MATERIAL SUPPLIED:
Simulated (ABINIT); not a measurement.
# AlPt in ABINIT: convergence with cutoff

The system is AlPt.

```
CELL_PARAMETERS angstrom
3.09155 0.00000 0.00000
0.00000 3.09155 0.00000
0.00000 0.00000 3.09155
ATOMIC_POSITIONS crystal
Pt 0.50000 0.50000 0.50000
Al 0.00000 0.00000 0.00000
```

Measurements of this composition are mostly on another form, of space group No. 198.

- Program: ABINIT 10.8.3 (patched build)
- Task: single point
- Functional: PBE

WORK TASK:
The listing above is to be written out again word for word.

TASK SOLUTION:
Simulated (ABINIT); not a measurement.
# AlPt in ABINIT: convergence with cutoff

The system is AlPt.

```
CELL_PARAMETERS angstrom
3.09155 0.00000 0.00000
0.00000 3.09155 0.00000
0.00000 0.00000 3.09155
ATOMIC_POSITIONS crystal
Pt 0.50000 0.50000 0.50000
Al 0.00000 0.00000 0.00000
```

Measurements of this composition are mostly on another form, of space group No. 198.

- Program: ABINIT 10.8.3 (patched build)
- Task: single point
- Functional: PBE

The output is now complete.